EXERCISE: Each line of the material must appear again in the answer, exactly.

PROVIDED MATERIAL:
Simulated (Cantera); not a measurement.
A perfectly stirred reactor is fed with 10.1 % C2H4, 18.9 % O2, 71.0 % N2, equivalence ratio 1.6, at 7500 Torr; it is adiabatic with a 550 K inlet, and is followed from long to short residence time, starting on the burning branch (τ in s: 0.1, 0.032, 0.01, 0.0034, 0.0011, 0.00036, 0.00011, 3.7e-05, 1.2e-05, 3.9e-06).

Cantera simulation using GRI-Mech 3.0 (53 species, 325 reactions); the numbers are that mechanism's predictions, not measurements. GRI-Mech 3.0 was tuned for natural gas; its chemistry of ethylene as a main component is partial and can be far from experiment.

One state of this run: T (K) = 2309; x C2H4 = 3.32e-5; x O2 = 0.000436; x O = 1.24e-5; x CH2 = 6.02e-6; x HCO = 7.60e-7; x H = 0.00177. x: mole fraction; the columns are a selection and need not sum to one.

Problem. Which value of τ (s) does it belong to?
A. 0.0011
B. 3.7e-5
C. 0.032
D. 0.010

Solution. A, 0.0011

EXERCISE RESPONSE:
Simulated (Cantera); not a measurement.
A perfectly stirred reactor is fed with 10.1 % C2H4, 18.9 % O2, 71.0 % N2, equivalence ratio 1.6, at 7500 Torr; it is adiabatic with a 550 K inlet, and is followed from long to short residence time, starting on the burning branch (τ in s: 0.1, 0.032, 0.01, 0.0034, 0.0011, 0.00036, 0.00011, 3.7e-05, 1.2e-05, 3.9e-06).

Cantera simulation using GRI-Mech 3.0 (53 species, 325 reactions); the numbers are that mechanism's predictions, not measurements. GRI-Mech 3.0 was tuned for natural gas; its chemistry of ethylene as a main component is partial and can be far from experiment.

One state of this run: T (K) = 2309; x C2H4 = 3.32e-5; x O2 = 0.000436; x O = 1.24e-5; x CH2 = 6.02e-6; x HCO = 7.60e-7; x H = 0.00177. x: mole fraction; the columns are a selection and need not sum to one.

Problem. Which value of τ (s) does it belong to?
A. 0.0011
B. 3.7e-5
C. 0.032
D. 0.010

Solution. A, 0.0011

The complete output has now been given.